# # # #
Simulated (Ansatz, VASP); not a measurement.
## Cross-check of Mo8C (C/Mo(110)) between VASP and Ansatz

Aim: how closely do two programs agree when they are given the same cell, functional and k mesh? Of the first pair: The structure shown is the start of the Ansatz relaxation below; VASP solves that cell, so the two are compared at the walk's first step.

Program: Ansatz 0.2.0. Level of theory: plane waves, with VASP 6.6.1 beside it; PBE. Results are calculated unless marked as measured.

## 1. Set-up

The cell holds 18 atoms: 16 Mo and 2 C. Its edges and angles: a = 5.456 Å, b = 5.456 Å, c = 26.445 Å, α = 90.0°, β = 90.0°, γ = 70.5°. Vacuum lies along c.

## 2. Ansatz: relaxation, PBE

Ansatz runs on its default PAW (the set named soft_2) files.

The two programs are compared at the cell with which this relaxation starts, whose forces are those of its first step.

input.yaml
# # # #

Action item:
Stopping at the line containing "The two programs", please repeat exactly every line from the very start of the entries, that line included, and nothing more.

Answer section:
Simulated (Ansatz, VASP); not a measurement.
## Cross-check of Mo8C (C/Mo(110)) between VASP and Ansatz

Aim: how closely do two programs agree when they are given the same cell, functional and k mesh? Of the first pair: The structure shown is the start of the Ansatz relaxation below; VASP solves that cell, so the two are compared at the walk's first step.

Program: Ansatz 0.2.0. Level of theory: plane waves, with VASP 6.6.1 beside it; PBE. Results are calculated unless marked as measured.

## 1. Set-up

The cell holds 18 atoms: 16 Mo and 2 C. Its edges and angles: a = 5.456 Å, b = 5.456 Å, c = 26.445 Å, α = 90.0°, β = 90.0°, γ = 70.5°. Vacuum lies along c.

## 2. Ansatz: relaxation, PBE

Ansatz runs on its default PAW (the set named soft_2) files.

The two programs are compared at the cell with which this relaxation starts, whose forces are those of its first step.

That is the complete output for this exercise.